■ **DATA UNDER STUDY**
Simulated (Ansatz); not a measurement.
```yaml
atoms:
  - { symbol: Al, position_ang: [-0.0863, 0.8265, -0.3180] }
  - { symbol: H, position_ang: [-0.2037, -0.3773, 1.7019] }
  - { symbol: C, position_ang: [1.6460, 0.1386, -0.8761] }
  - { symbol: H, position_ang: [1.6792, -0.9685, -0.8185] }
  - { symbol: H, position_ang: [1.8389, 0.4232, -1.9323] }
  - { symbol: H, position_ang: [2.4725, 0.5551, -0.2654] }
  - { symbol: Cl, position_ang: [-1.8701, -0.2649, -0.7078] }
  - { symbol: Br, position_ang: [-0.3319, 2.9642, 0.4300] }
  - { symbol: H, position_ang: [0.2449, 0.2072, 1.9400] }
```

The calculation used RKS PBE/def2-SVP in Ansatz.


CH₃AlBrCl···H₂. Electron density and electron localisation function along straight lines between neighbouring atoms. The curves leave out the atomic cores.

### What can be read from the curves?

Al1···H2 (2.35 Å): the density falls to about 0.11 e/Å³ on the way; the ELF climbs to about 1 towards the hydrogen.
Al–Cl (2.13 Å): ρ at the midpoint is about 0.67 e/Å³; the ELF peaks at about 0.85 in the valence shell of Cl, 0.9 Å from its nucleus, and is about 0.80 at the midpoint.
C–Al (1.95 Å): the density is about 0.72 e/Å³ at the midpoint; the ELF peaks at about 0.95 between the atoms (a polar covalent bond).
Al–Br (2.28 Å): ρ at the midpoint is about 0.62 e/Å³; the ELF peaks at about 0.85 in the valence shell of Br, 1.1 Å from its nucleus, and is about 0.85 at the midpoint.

■ **REQUIRED ACTION**
Begin at the first line of the material and transcribe each line exactly. End with the line containing "Al1···H2 (2.35 Å): the", and give nothing else.

■ **EXERCISE SOLUTION**
Simulated (Ansatz); not a measurement.
```yaml
atoms:
  - { symbol: Al, position_ang: [-0.0863, 0.8265, -0.3180] }
  - { symbol: H, position_ang: [-0.2037, -0.3773, 1.7019] }
  - { symbol: C, position_ang: [1.6460, 0.1386, -0.8761] }
  - { symbol: H, position_ang: [1.6792, -0.9685, -0.8185] }
  - { symbol: H, position_ang: [1.8389, 0.4232, -1.9323] }
  - { symbol: H, position_ang: [2.4725, 0.5551, -0.2654] }
  - { symbol: Cl, position_ang: [-1.8701, -0.2649, -0.7078] }
  - { symbol: Br, position_ang: [-0.3319, 2.9642, 0.4300] }
  - { symbol: H, position_ang: [0.2449, 0.2072, 1.9400] }
```

The calculation used RKS PBE/def2-SVP in Ansatz.


CH₃AlBrCl···H₂. Electron density and electron localisation function along straight lines between neighbouring atoms. The curves leave out the atomic cores.

### What can be read from the curves?

Al1···H2 (2.35 Å): the density falls to about 0.11 e/Å³ on the way; the ELF climbs to about 1 towards the hydrogen.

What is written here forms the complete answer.